## ACTIVITY
Each entry below must be repeated word for word.

[[ DATASET EXTRACT, beginning ]]
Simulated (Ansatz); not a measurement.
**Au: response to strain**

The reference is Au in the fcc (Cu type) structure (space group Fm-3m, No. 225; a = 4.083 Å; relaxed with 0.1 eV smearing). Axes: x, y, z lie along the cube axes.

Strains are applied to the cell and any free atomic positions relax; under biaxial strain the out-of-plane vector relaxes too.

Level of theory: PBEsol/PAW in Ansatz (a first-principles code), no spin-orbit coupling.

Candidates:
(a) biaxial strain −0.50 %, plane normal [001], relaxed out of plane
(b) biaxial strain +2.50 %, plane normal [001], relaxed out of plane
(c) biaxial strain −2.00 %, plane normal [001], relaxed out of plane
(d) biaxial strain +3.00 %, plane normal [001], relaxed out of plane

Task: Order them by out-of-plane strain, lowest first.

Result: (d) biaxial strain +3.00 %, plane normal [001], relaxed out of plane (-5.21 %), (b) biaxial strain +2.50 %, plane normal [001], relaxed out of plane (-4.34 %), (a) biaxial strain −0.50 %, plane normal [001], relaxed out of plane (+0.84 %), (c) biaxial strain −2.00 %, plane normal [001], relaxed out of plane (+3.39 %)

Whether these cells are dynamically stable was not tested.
[[ DATASET EXTRACT, end ]]

## WRITTEN ANSWER
Simulated (Ansatz); not a measurement.
**Au: response to strain**

The reference is Au in the fcc (Cu type) structure (space group Fm-3m, No. 225; a = 4.083 Å; relaxed with 0.1 eV smearing). Axes: x, y, z lie along the cube axes.

Strains are applied to the cell and any free atomic positions relax; under biaxial strain the out-of-plane vector relaxes too.

Level of theory: PBEsol/PAW in Ansatz (a first-principles code), no spin-orbit coupling.

Candidates:
(a) biaxial strain −0.50 %, plane normal [001], relaxed out of plane
(b) biaxial strain +2.50 %, plane normal [001], relaxed out of plane
(c) biaxial strain −2.00 %, plane normal [001], relaxed out of plane
(d) biaxial strain +3.00 %, plane normal [001], relaxed out of plane

Task: Order them by out-of-plane strain, lowest first.

Result: (d) biaxial strain +3.00 %, plane normal [001], relaxed out of plane (-5.21 %), (b) biaxial strain +2.50 %, plane normal [001], relaxed out of plane (-4.34 %), (a) biaxial strain −0.50 %, plane normal [001], relaxed out of plane (+0.84 %), (c) biaxial strain −2.00 %, plane normal [001], relaxed out of plane (+3.39 %)

Whether these cells are dynamically stable was not tested.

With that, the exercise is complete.